### Required action
For the listing below, return the line containing "## (2) Ground state", the line containing "First the ground", and all lines in between, exactly as written and nothing else.

### Study material
§
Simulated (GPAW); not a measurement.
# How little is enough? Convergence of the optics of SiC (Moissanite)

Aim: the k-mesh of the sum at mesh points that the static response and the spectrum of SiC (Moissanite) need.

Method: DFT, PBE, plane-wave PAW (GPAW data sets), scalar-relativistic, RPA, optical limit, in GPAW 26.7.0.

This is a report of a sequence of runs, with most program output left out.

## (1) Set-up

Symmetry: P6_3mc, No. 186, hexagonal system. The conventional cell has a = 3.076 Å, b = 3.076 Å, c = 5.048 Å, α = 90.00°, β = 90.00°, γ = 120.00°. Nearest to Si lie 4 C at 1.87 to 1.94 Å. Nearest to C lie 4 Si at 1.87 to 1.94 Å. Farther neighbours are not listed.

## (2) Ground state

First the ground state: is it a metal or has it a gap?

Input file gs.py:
§

### Result
## (2) Ground state

First the ground state: is it a metal or has it a gap?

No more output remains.